§ Data for review:
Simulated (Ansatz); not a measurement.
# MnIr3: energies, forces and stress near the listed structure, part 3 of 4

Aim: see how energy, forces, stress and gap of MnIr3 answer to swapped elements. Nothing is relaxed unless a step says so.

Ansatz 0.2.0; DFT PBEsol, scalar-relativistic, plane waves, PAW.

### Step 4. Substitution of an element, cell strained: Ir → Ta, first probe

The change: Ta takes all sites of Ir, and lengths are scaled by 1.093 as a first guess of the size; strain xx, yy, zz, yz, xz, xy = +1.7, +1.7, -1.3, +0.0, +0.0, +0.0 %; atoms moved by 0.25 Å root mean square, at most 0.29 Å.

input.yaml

§ Required action: For this exercise, output exactly the lines above from the line with "# MnIr3: energies, forces" to the line with "The change: Ta", counting both, and leave out the rest.

§ Response area:
# MnIr3: energies, forces and stress near the listed structure, part 3 of 4

Aim: see how energy, forces, stress and gap of MnIr3 answer to swapped elements. Nothing is relaxed unless a step says so.

Ansatz 0.2.0; DFT PBEsol, scalar-relativistic, plane waves, PAW.

### Step 4. Substitution of an element, cell strained: Ir → Ta, first probe

The change: Ta takes all sites of Ir, and lengths are scaled by 1.093 as a first guess of the size; strain xx, yy, zz, yz, xz, xy = +1.7, +1.7, -1.3, +0.0, +0.0, +0.0 %; atoms moved by 0.25 Å root mean square, at most 0.29 Å.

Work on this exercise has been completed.